**Data extract:**
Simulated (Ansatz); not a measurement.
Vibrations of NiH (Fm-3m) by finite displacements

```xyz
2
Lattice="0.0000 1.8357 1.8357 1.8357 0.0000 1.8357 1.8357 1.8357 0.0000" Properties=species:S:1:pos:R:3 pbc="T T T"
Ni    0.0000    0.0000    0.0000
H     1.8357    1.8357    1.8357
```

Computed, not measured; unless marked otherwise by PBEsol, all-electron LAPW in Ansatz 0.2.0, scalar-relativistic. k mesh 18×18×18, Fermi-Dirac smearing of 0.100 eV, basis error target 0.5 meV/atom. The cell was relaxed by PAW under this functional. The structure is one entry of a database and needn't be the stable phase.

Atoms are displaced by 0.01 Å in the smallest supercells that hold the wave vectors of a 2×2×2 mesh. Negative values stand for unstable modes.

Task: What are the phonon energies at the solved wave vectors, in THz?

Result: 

**Requirement:** Would you print, exactly as written, every line above from the one holding "Vibrations of NiH" through the one holding "Task: What are", with both included and no other lines?

**Exercise output:**
Vibrations of NiH (Fm-3m) by finite displacements

```xyz
2
Lattice="0.0000 1.8357 1.8357 1.8357 0.0000 1.8357 1.8357 1.8357 0.0000" Properties=species:S:1:pos:R:3 pbc="T T T"
Ni    0.0000    0.0000    0.0000
H     1.8357    1.8357    1.8357
```

Computed, not measured; unless marked otherwise by PBEsol, all-electron LAPW in Ansatz 0.2.0, scalar-relativistic. k mesh 18×18×18, Fermi-Dirac smearing of 0.100 eV, basis error target 0.5 meV/atom. The cell was relaxed by PAW under this functional. The structure is one entry of a database and needn't be the stable phase.

Atoms are displaced by 0.01 Å in the smallest supercells that hold the wave vectors of a 2×2×2 mesh. Negative values stand for unstable modes.

Task: What are the phonon energies at the solved wave vectors, in THz?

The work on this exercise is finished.